From the line below that contains "Q: Give the Bader charges." to the line that contains "Q: Is it stable against the elements?", repeat every line exactly, both ends included, and nothing else.

** Dataset excerpts follows **

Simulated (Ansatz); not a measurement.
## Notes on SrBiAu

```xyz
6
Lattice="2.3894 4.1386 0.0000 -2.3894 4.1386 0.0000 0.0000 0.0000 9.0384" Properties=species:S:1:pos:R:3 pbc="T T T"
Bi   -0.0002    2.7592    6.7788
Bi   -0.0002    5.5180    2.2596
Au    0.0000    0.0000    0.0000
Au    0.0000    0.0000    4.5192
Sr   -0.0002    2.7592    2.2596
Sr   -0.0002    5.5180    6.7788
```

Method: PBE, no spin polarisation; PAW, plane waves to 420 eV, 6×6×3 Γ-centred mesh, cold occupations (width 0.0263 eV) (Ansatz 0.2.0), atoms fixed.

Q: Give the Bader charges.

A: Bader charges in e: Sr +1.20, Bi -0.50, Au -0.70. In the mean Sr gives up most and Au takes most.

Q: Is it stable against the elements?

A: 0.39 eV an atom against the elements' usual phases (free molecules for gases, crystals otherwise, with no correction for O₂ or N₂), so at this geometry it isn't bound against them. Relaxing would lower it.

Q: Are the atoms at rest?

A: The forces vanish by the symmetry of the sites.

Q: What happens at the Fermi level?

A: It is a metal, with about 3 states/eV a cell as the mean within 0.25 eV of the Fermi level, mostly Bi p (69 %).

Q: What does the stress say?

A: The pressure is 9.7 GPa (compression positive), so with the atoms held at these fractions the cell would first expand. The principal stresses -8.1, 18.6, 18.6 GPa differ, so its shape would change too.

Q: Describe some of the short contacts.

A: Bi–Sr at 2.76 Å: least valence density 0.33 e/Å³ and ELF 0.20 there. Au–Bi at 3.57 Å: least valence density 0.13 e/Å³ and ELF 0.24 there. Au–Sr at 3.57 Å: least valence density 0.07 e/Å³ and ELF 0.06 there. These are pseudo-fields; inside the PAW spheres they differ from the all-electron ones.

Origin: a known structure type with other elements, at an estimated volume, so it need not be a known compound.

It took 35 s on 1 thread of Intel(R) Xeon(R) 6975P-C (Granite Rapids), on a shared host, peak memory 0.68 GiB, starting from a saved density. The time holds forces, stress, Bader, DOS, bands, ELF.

** End of Dataset excerpts **

> _Exercise answer_:
Q: Give the Bader charges.

A: Bader charges in e: Sr +1.20, Bi -0.50, Au -0.70. In the mean Sr gives up most and Au takes most.

Q: Is it stable against the elements?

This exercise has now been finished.